• _Assigned task_
Quote exactly and only this range of lines in the data below: the line that holds "The cell holds" to the line that holds "This step: DFT, RPBE, plane-wave", both included.

___
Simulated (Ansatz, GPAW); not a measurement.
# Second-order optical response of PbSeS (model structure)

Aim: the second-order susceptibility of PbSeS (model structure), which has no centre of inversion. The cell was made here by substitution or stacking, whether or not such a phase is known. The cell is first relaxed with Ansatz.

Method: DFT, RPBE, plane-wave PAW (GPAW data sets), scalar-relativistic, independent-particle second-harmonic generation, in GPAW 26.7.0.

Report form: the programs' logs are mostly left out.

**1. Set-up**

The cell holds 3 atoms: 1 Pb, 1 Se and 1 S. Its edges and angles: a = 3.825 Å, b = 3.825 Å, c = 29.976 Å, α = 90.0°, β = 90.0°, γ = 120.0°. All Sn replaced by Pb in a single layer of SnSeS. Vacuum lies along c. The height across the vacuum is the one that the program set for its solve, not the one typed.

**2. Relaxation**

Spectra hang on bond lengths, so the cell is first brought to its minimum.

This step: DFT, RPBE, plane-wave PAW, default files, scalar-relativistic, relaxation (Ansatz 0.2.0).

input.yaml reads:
___

• _Exercise solution_
The cell holds 3 atoms: 1 Pb, 1 Se and 1 S. Its edges and angles: a = 3.825 Å, b = 3.825 Å, c = 29.976 Å, α = 90.0°, β = 90.0°, γ = 120.0°. All Sn replaced by Pb in a single layer of SnSeS. Vacuum lies along c. The height across the vacuum is the one that the program set for its solve, not the one typed.

**2. Relaxation**

Spectra hang on bond lengths, so the cell is first brought to its minimum.

This step: DFT, RPBE, plane-wave PAW, default files, scalar-relativistic, relaxation (Ansatz 0.2.0).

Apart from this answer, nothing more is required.